__Action item__: Return the entire listing, character for character.

__Dataset entries__:
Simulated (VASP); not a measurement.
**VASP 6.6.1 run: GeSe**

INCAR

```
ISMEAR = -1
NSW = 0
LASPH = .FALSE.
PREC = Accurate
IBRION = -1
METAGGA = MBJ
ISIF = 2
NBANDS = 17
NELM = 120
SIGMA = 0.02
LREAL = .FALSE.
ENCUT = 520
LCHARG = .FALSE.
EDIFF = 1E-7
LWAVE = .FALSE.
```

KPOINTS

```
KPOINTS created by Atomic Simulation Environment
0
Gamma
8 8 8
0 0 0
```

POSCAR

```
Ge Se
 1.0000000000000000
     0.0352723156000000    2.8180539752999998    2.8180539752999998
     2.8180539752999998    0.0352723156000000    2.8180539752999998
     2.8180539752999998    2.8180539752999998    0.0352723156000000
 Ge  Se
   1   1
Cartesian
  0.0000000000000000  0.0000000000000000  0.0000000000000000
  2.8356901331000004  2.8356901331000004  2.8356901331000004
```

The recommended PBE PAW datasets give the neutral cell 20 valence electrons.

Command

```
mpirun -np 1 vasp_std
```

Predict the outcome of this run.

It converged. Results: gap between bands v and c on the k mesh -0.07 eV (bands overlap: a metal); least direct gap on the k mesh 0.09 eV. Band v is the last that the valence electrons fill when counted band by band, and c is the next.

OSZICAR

__Solution__:
Simulated (VASP); not a measurement.
**VASP 6.6.1 run: GeSe**

INCAR

```
ISMEAR = -1
NSW = 0
LASPH = .FALSE.
PREC = Accurate
IBRION = -1
METAGGA = MBJ
ISIF = 2
NBANDS = 17
NELM = 120
SIGMA = 0.02
LREAL = .FALSE.
ENCUT = 520
LCHARG = .FALSE.
EDIFF = 1E-7
LWAVE = .FALSE.
```

KPOINTS

```
KPOINTS created by Atomic Simulation Environment
0
Gamma
8 8 8
0 0 0
```

POSCAR

```
Ge Se
 1.0000000000000000
     0.0352723156000000    2.8180539752999998    2.8180539752999998
     2.8180539752999998    0.0352723156000000    2.8180539752999998
     2.8180539752999998    2.8180539752999998    0.0352723156000000
 Ge  Se
   1   1
Cartesian
  0.0000000000000000  0.0000000000000000  0.0000000000000000
  2.8356901331000004  2.8356901331000004  2.8356901331000004
```

The recommended PBE PAW datasets give the neutral cell 20 valence electrons.

Command

```
mpirun -np 1 vasp_std
```

Predict the outcome of this run.

It converged. Results: gap between bands v and c on the k mesh -0.07 eV (bands overlap: a metal); least direct gap on the k mesh 0.09 eV. Band v is the last that the valence electrons fill when counted band by band, and c is the next.

OSZICAR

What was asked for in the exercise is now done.